Brief:
Every line in the listing below from the one with "1.04 | -30.32 |" through the one with "-1.01 | -29.03 |" is to be reproduced exactly, both ends included; leave out the rest.

Data provided:
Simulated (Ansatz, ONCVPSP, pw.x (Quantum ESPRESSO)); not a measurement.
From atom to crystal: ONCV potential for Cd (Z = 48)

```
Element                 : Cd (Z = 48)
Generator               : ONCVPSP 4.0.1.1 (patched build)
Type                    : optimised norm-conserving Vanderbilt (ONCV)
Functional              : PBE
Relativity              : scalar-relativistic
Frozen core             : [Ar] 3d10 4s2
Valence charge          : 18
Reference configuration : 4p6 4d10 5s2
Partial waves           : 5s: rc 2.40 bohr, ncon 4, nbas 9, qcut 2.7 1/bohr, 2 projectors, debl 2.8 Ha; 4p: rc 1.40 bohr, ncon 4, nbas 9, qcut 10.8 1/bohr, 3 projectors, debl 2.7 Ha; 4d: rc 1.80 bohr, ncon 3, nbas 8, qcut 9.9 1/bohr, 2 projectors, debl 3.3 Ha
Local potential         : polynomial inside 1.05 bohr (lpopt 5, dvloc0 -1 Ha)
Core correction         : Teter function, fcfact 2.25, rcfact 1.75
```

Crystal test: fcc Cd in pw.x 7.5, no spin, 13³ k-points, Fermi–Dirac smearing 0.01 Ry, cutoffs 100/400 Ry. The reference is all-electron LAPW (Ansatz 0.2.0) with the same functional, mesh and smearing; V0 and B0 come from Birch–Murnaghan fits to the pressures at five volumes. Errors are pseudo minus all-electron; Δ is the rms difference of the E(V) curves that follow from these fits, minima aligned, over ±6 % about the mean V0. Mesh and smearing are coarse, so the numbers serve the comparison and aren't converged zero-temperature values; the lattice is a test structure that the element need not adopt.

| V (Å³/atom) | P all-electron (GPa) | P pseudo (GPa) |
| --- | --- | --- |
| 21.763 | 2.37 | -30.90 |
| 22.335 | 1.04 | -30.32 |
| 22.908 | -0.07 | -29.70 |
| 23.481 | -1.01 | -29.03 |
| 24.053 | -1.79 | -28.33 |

Answer box:
| 22.335 | 1.04 | -30.32 |
| 22.908 | -0.07 | -29.70 |
| 23.481 | -1.01 | -29.03 |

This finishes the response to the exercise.